## RECORD SET
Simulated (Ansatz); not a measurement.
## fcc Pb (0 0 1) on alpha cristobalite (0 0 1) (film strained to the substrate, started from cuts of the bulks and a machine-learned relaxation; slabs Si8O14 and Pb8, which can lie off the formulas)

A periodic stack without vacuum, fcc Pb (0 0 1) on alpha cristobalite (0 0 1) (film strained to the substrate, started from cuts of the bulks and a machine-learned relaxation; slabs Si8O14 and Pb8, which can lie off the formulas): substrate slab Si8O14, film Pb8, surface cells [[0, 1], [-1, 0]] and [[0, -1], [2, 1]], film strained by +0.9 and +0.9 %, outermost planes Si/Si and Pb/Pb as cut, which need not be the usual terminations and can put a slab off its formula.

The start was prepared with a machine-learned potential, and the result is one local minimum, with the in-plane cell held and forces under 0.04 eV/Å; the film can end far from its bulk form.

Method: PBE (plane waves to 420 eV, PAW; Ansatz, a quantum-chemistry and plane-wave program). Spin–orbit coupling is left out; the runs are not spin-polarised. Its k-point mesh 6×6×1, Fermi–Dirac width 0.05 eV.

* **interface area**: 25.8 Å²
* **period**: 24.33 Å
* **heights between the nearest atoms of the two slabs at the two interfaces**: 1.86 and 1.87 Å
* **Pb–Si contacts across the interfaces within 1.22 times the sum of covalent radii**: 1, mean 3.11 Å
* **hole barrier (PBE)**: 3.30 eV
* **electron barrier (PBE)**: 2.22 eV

## BRIEF
Send back exactly, with nothing added, the lines from the first line of the material above through the line holding "A periodic stack"; both ends are included.

## EXERCISE RESPONSE
Simulated (Ansatz); not a measurement.
## fcc Pb (0 0 1) on alpha cristobalite (0 0 1) (film strained to the substrate, started from cuts of the bulks and a machine-learned relaxation; slabs Si8O14 and Pb8, which can lie off the formulas)

A periodic stack without vacuum, fcc Pb (0 0 1) on alpha cristobalite (0 0 1) (film strained to the substrate, started from cuts of the bulks and a machine-learned relaxation; slabs Si8O14 and Pb8, which can lie off the formulas): substrate slab Si8O14, film Pb8, surface cells [[0, 1], [-1, 0]] and [[0, -1], [2, 1]], film strained by +0.9 and +0.9 %, outermost planes Si/Si and Pb/Pb as cut, which need not be the usual terminations and can put a slab off its formula.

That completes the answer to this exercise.